▶ SUPPLIED DATA:
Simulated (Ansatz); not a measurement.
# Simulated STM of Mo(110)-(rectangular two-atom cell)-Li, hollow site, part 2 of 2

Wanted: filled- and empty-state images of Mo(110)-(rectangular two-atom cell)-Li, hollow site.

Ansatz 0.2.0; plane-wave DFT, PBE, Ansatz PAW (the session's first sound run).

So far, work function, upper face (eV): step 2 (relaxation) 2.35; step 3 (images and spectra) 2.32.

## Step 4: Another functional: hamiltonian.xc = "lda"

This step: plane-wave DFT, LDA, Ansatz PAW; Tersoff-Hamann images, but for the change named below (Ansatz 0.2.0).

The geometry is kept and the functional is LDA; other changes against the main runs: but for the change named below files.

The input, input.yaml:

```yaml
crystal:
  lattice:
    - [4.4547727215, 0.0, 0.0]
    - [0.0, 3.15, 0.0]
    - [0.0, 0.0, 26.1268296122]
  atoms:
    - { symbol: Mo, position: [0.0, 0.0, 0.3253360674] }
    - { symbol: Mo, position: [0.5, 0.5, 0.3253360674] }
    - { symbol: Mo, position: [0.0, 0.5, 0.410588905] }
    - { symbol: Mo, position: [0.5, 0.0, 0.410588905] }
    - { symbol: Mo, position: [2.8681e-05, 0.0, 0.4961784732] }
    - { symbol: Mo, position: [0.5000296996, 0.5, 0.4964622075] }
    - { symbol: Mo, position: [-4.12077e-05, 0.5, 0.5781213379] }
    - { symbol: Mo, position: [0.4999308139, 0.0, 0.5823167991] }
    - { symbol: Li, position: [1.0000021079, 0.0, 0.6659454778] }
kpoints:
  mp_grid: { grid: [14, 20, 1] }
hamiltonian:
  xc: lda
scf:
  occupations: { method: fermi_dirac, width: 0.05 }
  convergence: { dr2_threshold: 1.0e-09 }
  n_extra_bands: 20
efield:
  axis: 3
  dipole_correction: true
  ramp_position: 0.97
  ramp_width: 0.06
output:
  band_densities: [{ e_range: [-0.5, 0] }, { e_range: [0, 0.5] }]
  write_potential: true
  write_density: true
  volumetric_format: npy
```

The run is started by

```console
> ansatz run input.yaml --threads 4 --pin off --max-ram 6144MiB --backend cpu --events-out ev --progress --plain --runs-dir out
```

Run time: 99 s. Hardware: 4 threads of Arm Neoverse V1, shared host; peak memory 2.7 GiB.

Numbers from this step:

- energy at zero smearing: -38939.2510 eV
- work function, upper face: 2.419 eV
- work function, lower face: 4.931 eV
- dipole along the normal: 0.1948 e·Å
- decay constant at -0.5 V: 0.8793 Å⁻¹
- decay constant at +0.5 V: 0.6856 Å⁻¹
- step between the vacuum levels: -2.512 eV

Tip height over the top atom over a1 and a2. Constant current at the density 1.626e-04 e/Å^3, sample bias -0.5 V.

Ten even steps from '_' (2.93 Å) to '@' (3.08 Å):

▶ WORK INSTRUCTION: When you reach the line that contains "Ansatz 0.2.0; plane-wave", stop; that line and every line before it, from the very first line of the data, should be restated word for word.

▶ EXERCISE SOLUTION:
Simulated (Ansatz); not a measurement.
# Simulated STM of Mo(110)-(rectangular two-atom cell)-Li, hollow site, part 2 of 2

Wanted: filled- and empty-state images of Mo(110)-(rectangular two-atom cell)-Li, hollow site.

Ansatz 0.2.0; plane-wave DFT, PBE, Ansatz PAW (the session's first sound run).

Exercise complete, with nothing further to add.